(WORK ITEM) Copy out the records again. Change nothing.

(DATA EXTRACT)
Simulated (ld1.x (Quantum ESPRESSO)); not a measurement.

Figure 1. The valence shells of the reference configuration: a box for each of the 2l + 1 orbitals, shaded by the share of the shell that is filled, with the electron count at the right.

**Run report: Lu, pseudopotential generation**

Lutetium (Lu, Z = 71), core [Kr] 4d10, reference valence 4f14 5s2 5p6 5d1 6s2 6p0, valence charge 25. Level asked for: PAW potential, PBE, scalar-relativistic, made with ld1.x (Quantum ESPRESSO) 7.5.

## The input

(RESPONSE AREA)
Simulated (ld1.x (Quantum ESPRESSO)); not a measurement.

Figure 1. The valence shells of the reference configuration: a box for each of the 2l + 1 orbitals, shaded by the share of the shell that is filled, with the electron count at the right.

**Run report: Lu, pseudopotential generation**

Lutetium (Lu, Z = 71), core [Kr] 4d10, reference valence 4f14 5s2 5p6 5d1 6s2 6p0, valence charge 25. Level asked for: PAW potential, PBE, scalar-relativistic, made with ld1.x (Quantum ESPRESSO) 7.5.

## The input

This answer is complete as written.